Exercise: From the first line to the last, copy the listing below word for word.

Information provided:
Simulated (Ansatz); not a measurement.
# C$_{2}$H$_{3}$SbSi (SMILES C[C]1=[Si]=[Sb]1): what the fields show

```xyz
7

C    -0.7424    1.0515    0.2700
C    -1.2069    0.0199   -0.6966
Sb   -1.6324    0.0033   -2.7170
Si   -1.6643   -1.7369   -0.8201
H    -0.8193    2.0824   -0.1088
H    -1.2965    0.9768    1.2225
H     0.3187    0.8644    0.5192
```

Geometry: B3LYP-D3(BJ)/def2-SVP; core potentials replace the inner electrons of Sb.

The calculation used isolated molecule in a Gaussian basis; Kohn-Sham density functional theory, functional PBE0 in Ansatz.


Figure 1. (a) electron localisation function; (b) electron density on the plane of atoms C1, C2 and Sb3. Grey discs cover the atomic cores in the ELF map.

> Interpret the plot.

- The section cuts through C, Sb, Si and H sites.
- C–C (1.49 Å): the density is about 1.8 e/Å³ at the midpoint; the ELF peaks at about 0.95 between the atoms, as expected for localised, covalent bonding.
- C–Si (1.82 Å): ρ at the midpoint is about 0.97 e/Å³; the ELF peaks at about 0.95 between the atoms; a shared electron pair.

Exercise solution:
Simulated (Ansatz); not a measurement.
# C$_{2}$H$_{3}$SbSi (SMILES C[C]1=[Si]=[Sb]1): what the fields show

```xyz
7

C    -0.7424    1.0515    0.2700
C    -1.2069    0.0199   -0.6966
Sb   -1.6324    0.0033   -2.7170
Si   -1.6643   -1.7369   -0.8201
H    -0.8193    2.0824   -0.1088
H    -1.2965    0.9768    1.2225
H     0.3187    0.8644    0.5192
```

Geometry: B3LYP-D3(BJ)/def2-SVP; core potentials replace the inner electrons of Sb.

The calculation used isolated molecule in a Gaussian basis; Kohn-Sham density functional theory, functional PBE0 in Ansatz.


Figure 1. (a) electron localisation function; (b) electron density on the plane of atoms C1, C2 and Sb3. Grey discs cover the atomic cores in the ELF map.

> Interpret the plot.

- The section cuts through C, Sb, Si and H sites.
- C–C (1.49 Å): the density is about 1.8 e/Å³ at the midpoint; the ELF peaks at about 0.95 between the atoms, as expected for localised, covalent bonding.
- C–Si (1.82 Å): ρ at the midpoint is about 0.97 e/Å³; the ELF peaks at about 0.95 between the atoms; a shared electron pair.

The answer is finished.